• **WORK TASK**: Restate word for word the lines that begin the listing and end with the line holding "The structure is".

* * * * * * * * *

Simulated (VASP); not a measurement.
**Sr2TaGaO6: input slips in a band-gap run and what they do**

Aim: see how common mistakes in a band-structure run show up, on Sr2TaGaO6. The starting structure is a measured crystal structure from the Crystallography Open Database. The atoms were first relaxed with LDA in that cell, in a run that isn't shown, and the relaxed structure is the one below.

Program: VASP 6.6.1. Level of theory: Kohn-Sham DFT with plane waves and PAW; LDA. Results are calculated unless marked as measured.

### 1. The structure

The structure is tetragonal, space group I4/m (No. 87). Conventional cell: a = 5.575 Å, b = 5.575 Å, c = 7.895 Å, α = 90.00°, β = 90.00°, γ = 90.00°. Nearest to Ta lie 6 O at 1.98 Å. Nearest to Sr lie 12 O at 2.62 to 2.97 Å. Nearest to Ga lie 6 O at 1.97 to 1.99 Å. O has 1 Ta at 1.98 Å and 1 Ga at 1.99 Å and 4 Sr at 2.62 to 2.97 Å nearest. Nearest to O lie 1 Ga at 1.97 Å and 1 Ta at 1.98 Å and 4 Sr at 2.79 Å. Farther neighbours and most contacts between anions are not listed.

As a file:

* * * * * * * * *

• **YOUR SOLUTION**:
Simulated (VASP); not a measurement.
**Sr2TaGaO6: input slips in a band-gap run and what they do**

Aim: see how common mistakes in a band-structure run show up, on Sr2TaGaO6. The starting structure is a measured crystal structure from the Crystallography Open Database. The atoms were first relaxed with LDA in that cell, in a run that isn't shown, and the relaxed structure is the one below.

Program: VASP 6.6.1. Level of theory: Kohn-Sham DFT with plane waves and PAW; LDA. Results are calculated unless marked as measured.

### 1. The structure

The structure is tetragonal, space group I4/m (No. 87). Conventional cell: a = 5.575 Å, b = 5.575 Å, c = 7.895 Å, α = 90.00°, β = 90.00°, γ = 90.00°. Nearest to Ta lie 6 O at 1.98 Å. Nearest to Sr lie 12 O at 2.62 to 2.97 Å. Nearest to Ga lie 6 O at 1.97 to 1.99 Å. O has 1 Ta at 1.98 Å and 1 Ga at 1.99 Å and 4 Sr at 2.62 to 2.97 Å nearest. Nearest to O lie 1 Ga at 1.97 Å and 1 Ta at 1.98 Å and 4 Sr at 2.79 Å. Farther neighbours and most contacts between anions are not listed.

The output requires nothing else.